# SUPPLIED ENTRIES:
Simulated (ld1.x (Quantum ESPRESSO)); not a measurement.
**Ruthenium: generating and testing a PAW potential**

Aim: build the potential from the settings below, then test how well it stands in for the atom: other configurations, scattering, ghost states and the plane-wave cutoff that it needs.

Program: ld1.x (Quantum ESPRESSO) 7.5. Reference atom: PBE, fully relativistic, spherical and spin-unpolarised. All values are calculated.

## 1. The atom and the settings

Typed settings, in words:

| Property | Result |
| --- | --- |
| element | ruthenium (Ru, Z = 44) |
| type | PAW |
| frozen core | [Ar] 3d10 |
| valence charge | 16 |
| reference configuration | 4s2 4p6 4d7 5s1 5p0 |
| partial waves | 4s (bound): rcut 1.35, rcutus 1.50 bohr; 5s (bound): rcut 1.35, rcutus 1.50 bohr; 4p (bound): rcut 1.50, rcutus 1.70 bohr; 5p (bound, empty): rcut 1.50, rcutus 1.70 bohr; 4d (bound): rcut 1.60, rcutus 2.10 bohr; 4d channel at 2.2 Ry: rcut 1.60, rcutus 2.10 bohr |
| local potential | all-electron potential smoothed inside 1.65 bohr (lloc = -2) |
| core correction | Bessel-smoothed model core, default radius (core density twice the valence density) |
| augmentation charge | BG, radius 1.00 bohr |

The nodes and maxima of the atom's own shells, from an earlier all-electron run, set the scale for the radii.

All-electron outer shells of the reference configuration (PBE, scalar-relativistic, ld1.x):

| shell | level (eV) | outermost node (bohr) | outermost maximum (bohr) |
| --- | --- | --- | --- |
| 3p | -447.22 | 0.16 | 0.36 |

# WORK REQUEST:
In the reply, include exactly the lines from the beginning of the entries above through the line holding "The nodes and", and nothing besides.

# RESULT:
Simulated (ld1.x (Quantum ESPRESSO)); not a measurement.
**Ruthenium: generating and testing a PAW potential**

Aim: build the potential from the settings below, then test how well it stands in for the atom: other configurations, scattering, ghost states and the plane-wave cutoff that it needs.

Program: ld1.x (Quantum ESPRESSO) 7.5. Reference atom: PBE, fully relativistic, spherical and spin-unpolarised. All values are calculated.

## 1. The atom and the settings

Typed settings, in words:

| Property | Result |
| --- | --- |
| element | ruthenium (Ru, Z = 44) |
| type | PAW |
| frozen core | [Ar] 3d10 |
| valence charge | 16 |
| reference configuration | 4s2 4p6 4d7 5s1 5p0 |
| partial waves | 4s (bound): rcut 1.35, rcutus 1.50 bohr; 5s (bound): rcut 1.35, rcutus 1.50 bohr; 4p (bound): rcut 1.50, rcutus 1.70 bohr; 5p (bound, empty): rcut 1.50, rcutus 1.70 bohr; 4d (bound): rcut 1.60, rcutus 2.10 bohr; 4d channel at 2.2 Ry: rcut 1.60, rcutus 2.10 bohr |
| local potential | all-electron potential smoothed inside 1.65 bohr (lloc = -2) |
| core correction | Bessel-smoothed model core, default radius (core density twice the valence density) |
| augmentation charge | BG, radius 1.00 bohr |

The nodes and maxima of the atom's own shells, from an earlier all-electron run, set the scale for the radii.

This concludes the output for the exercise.